**Excerpted records**
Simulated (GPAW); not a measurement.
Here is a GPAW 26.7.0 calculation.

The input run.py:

**Work instruction**
Give back the entire listing, line for line, exactly as it stands.

**Written solution**
Simulated (GPAW); not a measurement.
Here is a GPAW 26.7.0 calculation.

The input run.py:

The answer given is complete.